**ASSIGNMENT**
Print, in exact form, the lines below from the one containing "on the effect?**" through the one containing "Not on every", and omit all others.

┌──

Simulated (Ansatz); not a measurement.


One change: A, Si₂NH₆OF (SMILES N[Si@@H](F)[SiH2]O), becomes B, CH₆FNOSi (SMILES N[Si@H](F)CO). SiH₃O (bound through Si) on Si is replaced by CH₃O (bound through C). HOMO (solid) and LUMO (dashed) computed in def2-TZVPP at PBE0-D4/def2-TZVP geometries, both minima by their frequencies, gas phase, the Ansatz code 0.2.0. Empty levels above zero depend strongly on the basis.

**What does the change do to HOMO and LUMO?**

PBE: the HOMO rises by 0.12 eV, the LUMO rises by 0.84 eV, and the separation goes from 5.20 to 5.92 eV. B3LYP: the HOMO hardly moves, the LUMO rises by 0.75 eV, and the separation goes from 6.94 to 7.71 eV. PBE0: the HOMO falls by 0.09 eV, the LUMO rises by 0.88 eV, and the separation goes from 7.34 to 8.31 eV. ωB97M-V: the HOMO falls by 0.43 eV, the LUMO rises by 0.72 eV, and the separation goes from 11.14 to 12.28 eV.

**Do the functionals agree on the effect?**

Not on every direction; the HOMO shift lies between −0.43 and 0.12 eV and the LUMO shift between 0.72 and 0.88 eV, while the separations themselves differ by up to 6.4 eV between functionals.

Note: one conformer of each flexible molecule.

└──

**TASK OUTPUT**
**Do the functionals agree on the effect?**

Not on every direction; the HOMO shift lies between −0.43 and 0.12 eV and the LUMO shift between 0.72 and 0.88 eV, while the separations themselves differ by up to 6.4 eV between functionals.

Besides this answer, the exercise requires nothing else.